Segment Start: Entries supplied

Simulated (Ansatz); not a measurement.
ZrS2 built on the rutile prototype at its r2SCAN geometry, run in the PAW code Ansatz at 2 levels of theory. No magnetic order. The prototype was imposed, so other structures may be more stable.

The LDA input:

Segment End: Entries supplied

▸ Work instruction: Transcribe each record exactly as it is written above.

▸ Written answer:
Simulated (Ansatz); not a measurement.
ZrS2 built on the rutile prototype at its r2SCAN geometry, run in the PAW code Ansatz at 2 levels of theory. No magnetic order. The prototype was imposed, so other structures may be more stable.

The LDA input:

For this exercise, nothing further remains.